> **PROVIDED INFORMATION**:
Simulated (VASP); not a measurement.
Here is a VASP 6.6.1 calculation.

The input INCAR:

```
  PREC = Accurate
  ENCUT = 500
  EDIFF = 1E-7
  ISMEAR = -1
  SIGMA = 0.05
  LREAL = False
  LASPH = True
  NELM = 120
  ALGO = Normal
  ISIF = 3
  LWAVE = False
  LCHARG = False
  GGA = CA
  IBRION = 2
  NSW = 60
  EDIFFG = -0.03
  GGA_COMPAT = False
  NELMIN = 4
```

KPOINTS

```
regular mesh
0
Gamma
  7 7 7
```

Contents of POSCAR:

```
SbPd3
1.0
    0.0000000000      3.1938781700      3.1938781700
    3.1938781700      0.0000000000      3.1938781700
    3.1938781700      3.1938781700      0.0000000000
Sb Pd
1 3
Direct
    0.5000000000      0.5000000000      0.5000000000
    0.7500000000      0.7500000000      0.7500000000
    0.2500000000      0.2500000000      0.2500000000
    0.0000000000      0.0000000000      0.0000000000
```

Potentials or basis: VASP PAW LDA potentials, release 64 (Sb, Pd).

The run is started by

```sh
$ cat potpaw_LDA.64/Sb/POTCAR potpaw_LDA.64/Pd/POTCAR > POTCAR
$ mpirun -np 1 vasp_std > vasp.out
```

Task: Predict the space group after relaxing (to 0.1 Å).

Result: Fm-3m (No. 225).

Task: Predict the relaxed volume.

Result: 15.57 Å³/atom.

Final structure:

> **ACTION ITEM**: Print out each line of the data exactly.

> **RESULT**:
Simulated (VASP); not a measurement.
Here is a VASP 6.6.1 calculation.

The input INCAR:

```
  PREC = Accurate
  ENCUT = 500
  EDIFF = 1E-7
  ISMEAR = -1
  SIGMA = 0.05
  LREAL = False
  LASPH = True
  NELM = 120
  ALGO = Normal
  ISIF = 3
  LWAVE = False
  LCHARG = False
  GGA = CA
  IBRION = 2
  NSW = 60
  EDIFFG = -0.03
  GGA_COMPAT = False
  NELMIN = 4
```

KPOINTS

```
regular mesh
0
Gamma
  7 7 7
```

Contents of POSCAR:

```
SbPd3
1.0
    0.0000000000      3.1938781700      3.1938781700
    3.1938781700      0.0000000000      3.1938781700
    3.1938781700      3.1938781700      0.0000000000
Sb Pd
1 3
Direct
    0.5000000000      0.5000000000      0.5000000000
    0.7500000000      0.7500000000      0.7500000000
    0.2500000000      0.2500000000      0.2500000000
    0.0000000000      0.0000000000      0.0000000000
```

Potentials or basis: VASP PAW LDA potentials, release 64 (Sb, Pd).

The run is started by

```sh
$ cat potpaw_LDA.64/Sb/POTCAR potpaw_LDA.64/Pd/POTCAR > POTCAR
$ mpirun -np 1 vasp_std > vasp.out
```

Task: Predict the space group after relaxing (to 0.1 Å).

Result: Fm-3m (No. 225).

Task: Predict the relaxed volume.

Result: 15.57 Å³/atom.

Final structure:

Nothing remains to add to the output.